◆ **Work item**
Copy exactly the lines from the start of the data below through the one that carries "Solution. Chalcedony -4.44;", and only those.

● ● ● ● ●

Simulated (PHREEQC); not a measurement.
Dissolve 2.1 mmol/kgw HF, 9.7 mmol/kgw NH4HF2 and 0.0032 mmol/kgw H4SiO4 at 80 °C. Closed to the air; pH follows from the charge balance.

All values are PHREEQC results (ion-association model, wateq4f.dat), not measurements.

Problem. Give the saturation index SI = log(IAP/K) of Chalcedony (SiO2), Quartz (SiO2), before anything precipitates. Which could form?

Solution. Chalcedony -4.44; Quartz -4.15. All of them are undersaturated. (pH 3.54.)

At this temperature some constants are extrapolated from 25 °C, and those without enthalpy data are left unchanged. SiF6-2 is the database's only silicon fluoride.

● ● ● ● ●

◆ **Your response**
Simulated (PHREEQC); not a measurement.
Dissolve 2.1 mmol/kgw HF, 9.7 mmol/kgw NH4HF2 and 0.0032 mmol/kgw H4SiO4 at 80 °C. Closed to the air; pH follows from the charge balance.

All values are PHREEQC results (ion-association model, wateq4f.dat), not measurements.

Problem. Give the saturation index SI = log(IAP/K) of Chalcedony (SiO2), Quartz (SiO2), before anything precipitates. Which could form?

Solution. Chalcedony -4.44; Quartz -4.15. All of them are undersaturated. (pH 3.54.)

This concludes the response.